#### Dataset extract:
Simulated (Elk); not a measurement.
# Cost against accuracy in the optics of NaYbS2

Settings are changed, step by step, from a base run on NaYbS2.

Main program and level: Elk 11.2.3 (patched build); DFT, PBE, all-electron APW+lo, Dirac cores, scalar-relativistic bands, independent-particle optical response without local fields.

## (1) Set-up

#### Assigned task:
Hand back the material above in full, exactly as written.

#### Response:
Simulated (Elk); not a measurement.
# Cost against accuracy in the optics of NaYbS2

Settings are changed, step by step, from a base run on NaYbS2.

Main program and level: Elk 11.2.3 (patched build); DFT, PBE, all-electron APW+lo, Dirac cores, scalar-relativistic bands, independent-particle optical response without local fields.

## (1) Set-up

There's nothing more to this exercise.